[Record excerpts]
== == ==
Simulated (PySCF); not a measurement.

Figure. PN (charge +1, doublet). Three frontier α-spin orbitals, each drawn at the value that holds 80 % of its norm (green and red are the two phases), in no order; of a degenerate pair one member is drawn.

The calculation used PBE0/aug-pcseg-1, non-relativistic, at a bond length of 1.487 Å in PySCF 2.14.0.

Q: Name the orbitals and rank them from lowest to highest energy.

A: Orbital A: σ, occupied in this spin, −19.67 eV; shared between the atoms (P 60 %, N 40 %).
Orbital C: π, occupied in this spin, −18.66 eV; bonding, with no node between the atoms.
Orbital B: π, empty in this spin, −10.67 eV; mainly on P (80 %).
== == ==

[Assigned task] Reproduce exactly, and with no other material, the lines between those holding "Q: Name the" and "Orbital C: π, occupied", inclusive.

[Exercise answer]
Q: Name the orbitals and rank them from lowest to highest energy.

A: Orbital A: σ, occupied in this spin, −19.67 eV; shared between the atoms (P 60 %, N 40 %).
Orbital C: π, occupied in this spin, −18.66 eV; bonding, with no node between the atoms.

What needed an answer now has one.